### [Requirement]
Return the entries in full, exactly as written.

### [Data to examine]
________________________
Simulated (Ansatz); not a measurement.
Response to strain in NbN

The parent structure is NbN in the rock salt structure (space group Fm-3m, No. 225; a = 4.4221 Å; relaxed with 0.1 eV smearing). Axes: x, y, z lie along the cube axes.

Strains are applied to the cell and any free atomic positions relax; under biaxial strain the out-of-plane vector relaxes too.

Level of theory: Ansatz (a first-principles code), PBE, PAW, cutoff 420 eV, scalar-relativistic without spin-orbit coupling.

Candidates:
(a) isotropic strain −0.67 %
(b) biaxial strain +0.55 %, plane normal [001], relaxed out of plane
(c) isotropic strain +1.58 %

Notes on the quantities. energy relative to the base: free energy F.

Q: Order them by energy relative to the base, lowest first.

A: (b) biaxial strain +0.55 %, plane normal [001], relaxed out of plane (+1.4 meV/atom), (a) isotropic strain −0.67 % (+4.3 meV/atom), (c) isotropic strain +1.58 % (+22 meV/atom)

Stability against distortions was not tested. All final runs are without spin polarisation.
________________________

### [Written solution]
Simulated (Ansatz); not a measurement.
Response to strain in NbN

The parent structure is NbN in the rock salt structure (space group Fm-3m, No. 225; a = 4.4221 Å; relaxed with 0.1 eV smearing). Axes: x, y, z lie along the cube axes.

Strains are applied to the cell and any free atomic positions relax; under biaxial strain the out-of-plane vector relaxes too.

Level of theory: Ansatz (a first-principles code), PBE, PAW, cutoff 420 eV, scalar-relativistic without spin-orbit coupling.

Candidates:
(a) isotropic strain −0.67 %
(b) biaxial strain +0.55 %, plane normal [001], relaxed out of plane
(c) isotropic strain +1.58 %

Notes on the quantities. energy relative to the base: free energy F.

Q: Order them by energy relative to the base, lowest first.

A: (b) biaxial strain +0.55 %, plane normal [001], relaxed out of plane (+1.4 meV/atom), (a) isotropic strain −0.67 % (+4.3 meV/atom), (c) isotropic strain +1.58 % (+22 meV/atom)

Stability against distortions was not tested. All final runs are without spin polarisation.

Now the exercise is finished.